*Work instruction*
In this exercise, set down every entry that follows exactly as it appears.

*Record extracts*
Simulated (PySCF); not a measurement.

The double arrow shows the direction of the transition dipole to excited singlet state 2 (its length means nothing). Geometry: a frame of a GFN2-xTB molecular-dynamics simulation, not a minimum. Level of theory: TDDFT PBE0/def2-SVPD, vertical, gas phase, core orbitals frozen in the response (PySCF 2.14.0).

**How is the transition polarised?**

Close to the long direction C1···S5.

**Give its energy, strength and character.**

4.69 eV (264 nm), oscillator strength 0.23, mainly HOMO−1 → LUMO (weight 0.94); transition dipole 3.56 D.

*Worked solution*
Simulated (PySCF); not a measurement.

The double arrow shows the direction of the transition dipole to excited singlet state 2 (its length means nothing). Geometry: a frame of a GFN2-xTB molecular-dynamics simulation, not a minimum. Level of theory: TDDFT PBE0/def2-SVPD, vertical, gas phase, core orbitals frozen in the response (PySCF 2.14.0).

**How is the transition polarised?**

Close to the long direction C1···S5.

**Give its energy, strength and character.**

4.69 eV (264 nm), oscillator strength 0.23, mainly HOMO−1 → LUMO (weight 0.94); transition dipole 3.56 D.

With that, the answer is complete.